(Exercise)
Each line must appear in the answer exactly as it does in the data.

==========
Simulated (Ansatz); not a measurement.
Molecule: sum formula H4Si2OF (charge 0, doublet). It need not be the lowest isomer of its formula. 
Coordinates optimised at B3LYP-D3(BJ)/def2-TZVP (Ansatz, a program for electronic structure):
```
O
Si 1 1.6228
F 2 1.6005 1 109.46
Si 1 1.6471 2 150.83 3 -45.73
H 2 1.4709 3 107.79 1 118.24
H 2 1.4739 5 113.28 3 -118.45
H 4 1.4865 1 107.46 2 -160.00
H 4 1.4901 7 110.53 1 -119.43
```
==========

(Task answer)
Simulated (Ansatz); not a measurement.
Molecule: sum formula H4Si2OF (charge 0, doublet). It need not be the lowest isomer of its formula. 
Coordinates optimised at B3LYP-D3(BJ)/def2-TZVP (Ansatz, a program for electronic structure):
```
O
Si 1 1.6228
F 2 1.6005 1 109.46
Si 1 1.6471 2 150.83 3 -45.73
H 2 1.4709 3 107.79 1 118.24
H 2 1.4739 5 113.28 3 -118.45
H 4 1.4865 1 107.46 2 -160.00
H 4 1.4901 7 110.53 1 -119.43
```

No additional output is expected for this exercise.